REQUIRED ACTION:
Reproduce all the entries, matching the original word for word.

::: RECORDED DATA :::
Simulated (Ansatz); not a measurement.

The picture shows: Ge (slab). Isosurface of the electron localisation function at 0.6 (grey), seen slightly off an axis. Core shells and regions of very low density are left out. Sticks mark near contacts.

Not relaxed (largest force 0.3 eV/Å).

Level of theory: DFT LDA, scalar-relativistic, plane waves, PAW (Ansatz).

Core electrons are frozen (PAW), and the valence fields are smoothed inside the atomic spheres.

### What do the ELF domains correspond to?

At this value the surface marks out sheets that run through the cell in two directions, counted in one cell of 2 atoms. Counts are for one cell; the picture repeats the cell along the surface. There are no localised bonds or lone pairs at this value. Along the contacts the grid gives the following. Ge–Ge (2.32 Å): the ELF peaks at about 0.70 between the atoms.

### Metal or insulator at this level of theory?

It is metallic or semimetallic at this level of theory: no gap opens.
:::

EXERCISE SOLUTION:
Simulated (Ansatz); not a measurement.

The picture shows: Ge (slab). Isosurface of the electron localisation function at 0.6 (grey), seen slightly off an axis. Core shells and regions of very low density are left out. Sticks mark near contacts.

Not relaxed (largest force 0.3 eV/Å).

Level of theory: DFT LDA, scalar-relativistic, plane waves, PAW (Ansatz).

Core electrons are frozen (PAW), and the valence fields are smoothed inside the atomic spheres.

### What do the ELF domains correspond to?

At this value the surface marks out sheets that run through the cell in two directions, counted in one cell of 2 atoms. Counts are for one cell; the picture repeats the cell along the surface. There are no localised bonds or lone pairs at this value. Along the contacts the grid gives the following. Ge–Ge (2.32 Å): the ELF peaks at about 0.70 between the atoms.

### Metal or insulator at this level of theory?

It is metallic or semimetallic at this level of theory: no gap opens.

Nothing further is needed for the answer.